■ **EXTRACTED MATERIAL**
======

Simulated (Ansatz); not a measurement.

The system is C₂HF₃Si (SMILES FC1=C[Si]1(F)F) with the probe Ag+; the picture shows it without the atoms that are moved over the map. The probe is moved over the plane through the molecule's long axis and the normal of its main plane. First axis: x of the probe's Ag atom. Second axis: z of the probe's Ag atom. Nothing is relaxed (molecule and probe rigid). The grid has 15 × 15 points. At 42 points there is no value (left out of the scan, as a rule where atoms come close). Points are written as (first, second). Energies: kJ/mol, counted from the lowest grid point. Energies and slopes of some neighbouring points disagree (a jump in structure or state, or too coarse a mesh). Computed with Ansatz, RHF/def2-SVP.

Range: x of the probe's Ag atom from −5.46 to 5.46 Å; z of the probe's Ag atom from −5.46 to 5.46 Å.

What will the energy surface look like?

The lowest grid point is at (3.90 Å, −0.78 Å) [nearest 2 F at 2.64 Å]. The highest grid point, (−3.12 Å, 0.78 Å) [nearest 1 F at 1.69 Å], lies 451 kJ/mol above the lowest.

======

Return the lines exactly as they stand, please. Start at the top of the material and finish with the line where "What will the energy surface look like?" appears.

■ **ANSWER AREA**
Simulated (Ansatz); not a measurement.

The system is C₂HF₃Si (SMILES FC1=C[Si]1(F)F) with the probe Ag+; the picture shows it without the atoms that are moved over the map. The probe is moved over the plane through the molecule's long axis and the normal of its main plane. First axis: x of the probe's Ag atom. Second axis: z of the probe's Ag atom. Nothing is relaxed (molecule and probe rigid). The grid has 15 × 15 points. At 42 points there is no value (left out of the scan, as a rule where atoms come close). Points are written as (first, second). Energies: kJ/mol, counted from the lowest grid point. Energies and slopes of some neighbouring points disagree (a jump in structure or state, or too coarse a mesh). Computed with Ansatz, RHF/def2-SVP.

Range: x of the probe's Ag atom from −5.46 to 5.46 Å; z of the probe's Ag atom from −5.46 to 5.46 Å.

What will the energy surface look like?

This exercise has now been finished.